GIVEN ENTRIES
*** Begin section ***

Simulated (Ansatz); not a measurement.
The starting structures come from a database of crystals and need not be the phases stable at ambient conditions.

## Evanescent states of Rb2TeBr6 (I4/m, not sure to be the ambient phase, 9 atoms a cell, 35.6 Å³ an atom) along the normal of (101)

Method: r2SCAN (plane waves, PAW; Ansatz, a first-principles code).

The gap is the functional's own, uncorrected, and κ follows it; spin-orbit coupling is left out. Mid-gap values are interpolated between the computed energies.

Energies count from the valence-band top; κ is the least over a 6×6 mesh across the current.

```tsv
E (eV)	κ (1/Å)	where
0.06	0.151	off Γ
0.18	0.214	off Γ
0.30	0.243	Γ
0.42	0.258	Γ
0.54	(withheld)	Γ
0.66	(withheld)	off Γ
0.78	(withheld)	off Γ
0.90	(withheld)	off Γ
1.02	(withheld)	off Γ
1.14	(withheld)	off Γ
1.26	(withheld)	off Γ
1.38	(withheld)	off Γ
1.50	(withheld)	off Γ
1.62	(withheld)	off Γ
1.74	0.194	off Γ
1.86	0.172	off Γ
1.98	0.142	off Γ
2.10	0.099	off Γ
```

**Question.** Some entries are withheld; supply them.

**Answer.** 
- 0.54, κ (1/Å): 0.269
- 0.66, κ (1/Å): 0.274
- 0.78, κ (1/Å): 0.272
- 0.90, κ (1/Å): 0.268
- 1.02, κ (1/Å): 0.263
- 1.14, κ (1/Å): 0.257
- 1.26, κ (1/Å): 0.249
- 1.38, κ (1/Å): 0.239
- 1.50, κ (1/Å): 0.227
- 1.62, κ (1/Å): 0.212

*** End section ***

WORK ITEM
Reproduce exactly, and only, the part of the listing above that begins at the line with "- 1.14, κ (1/Å): 0.257" and goes on through the line with "- 1.50, κ (1/Å): 0.227".

WORKED SOLUTION
- 1.14, κ (1/Å): 0.257
- 1.26, κ (1/Å): 0.249
- 1.38, κ (1/Å): 0.239
- 1.50, κ (1/Å): 0.227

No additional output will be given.